→ **Extracted entries**:
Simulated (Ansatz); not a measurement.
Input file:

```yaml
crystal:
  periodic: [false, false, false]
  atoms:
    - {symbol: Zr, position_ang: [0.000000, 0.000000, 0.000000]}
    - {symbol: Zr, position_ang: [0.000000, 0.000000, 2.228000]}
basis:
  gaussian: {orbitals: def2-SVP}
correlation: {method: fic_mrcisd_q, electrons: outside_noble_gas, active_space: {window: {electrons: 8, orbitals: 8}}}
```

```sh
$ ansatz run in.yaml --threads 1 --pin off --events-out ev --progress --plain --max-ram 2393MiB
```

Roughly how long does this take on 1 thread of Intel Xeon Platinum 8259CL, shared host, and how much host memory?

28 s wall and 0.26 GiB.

→ **Work order**: Set down the full listing. Keep every line exact.

→ **Exercise result**:
Simulated (Ansatz); not a measurement.
Input file:

```yaml
crystal:
  periodic: [false, false, false]
  atoms:
    - {symbol: Zr, position_ang: [0.000000, 0.000000, 0.000000]}
    - {symbol: Zr, position_ang: [0.000000, 0.000000, 2.228000]}
basis:
  gaussian: {orbitals: def2-SVP}
correlation: {method: fic_mrcisd_q, electrons: outside_noble_gas, active_space: {window: {electrons: 8, orbitals: 8}}}
```

```sh
$ ansatz run in.yaml --threads 1 --pin off --events-out ev --progress --plain --max-ram 2393MiB
```

Roughly how long does this take on 1 thread of Intel Xeon Platinum 8259CL, shared host, and how much host memory?

28 s wall and 0.26 GiB.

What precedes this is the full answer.